◆ ◆ ◆ ◆ ◆ ◆ ◆
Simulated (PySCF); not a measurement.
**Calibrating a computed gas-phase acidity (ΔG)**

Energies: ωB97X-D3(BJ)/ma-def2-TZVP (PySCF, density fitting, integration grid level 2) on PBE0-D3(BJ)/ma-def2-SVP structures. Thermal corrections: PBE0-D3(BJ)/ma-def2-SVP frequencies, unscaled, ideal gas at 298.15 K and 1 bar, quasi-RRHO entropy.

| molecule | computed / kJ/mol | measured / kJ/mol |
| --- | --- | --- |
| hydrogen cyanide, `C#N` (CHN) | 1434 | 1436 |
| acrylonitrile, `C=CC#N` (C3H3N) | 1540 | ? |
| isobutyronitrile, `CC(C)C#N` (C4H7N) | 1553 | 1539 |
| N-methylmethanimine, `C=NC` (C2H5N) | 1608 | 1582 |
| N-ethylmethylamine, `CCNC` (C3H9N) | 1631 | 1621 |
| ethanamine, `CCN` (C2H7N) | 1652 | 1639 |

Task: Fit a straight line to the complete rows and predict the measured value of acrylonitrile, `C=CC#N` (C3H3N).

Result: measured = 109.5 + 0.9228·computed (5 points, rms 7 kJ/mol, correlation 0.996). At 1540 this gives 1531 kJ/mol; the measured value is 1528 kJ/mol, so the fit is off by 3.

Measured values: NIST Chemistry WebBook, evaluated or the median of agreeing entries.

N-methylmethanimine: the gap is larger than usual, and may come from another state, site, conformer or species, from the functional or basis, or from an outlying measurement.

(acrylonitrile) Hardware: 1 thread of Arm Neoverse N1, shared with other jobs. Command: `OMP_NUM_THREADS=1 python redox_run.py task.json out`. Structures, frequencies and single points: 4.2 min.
◆ ◆ ◆ ◆ ◆ ◆ ◆

= Assigned task =
Print the listing above from its first line through the line with "1608 | 1582 |", and stop there.

= Exercise output =
Simulated (PySCF); not a measurement.
**Calibrating a computed gas-phase acidity (ΔG)**

Energies: ωB97X-D3(BJ)/ma-def2-TZVP (PySCF, density fitting, integration grid level 2) on PBE0-D3(BJ)/ma-def2-SVP structures. Thermal corrections: PBE0-D3(BJ)/ma-def2-SVP frequencies, unscaled, ideal gas at 298.15 K and 1 bar, quasi-RRHO entropy.

| molecule | computed / kJ/mol | measured / kJ/mol |
| --- | --- | --- |
| hydrogen cyanide, `C#N` (CHN) | 1434 | 1436 |
| acrylonitrile, `C=CC#N` (C3H3N) | 1540 | ? |
| isobutyronitrile, `CC(C)C#N` (C4H7N) | 1553 | 1539 |
| N-methylmethanimine, `C=NC` (C2H5N) | 1608 | 1582 |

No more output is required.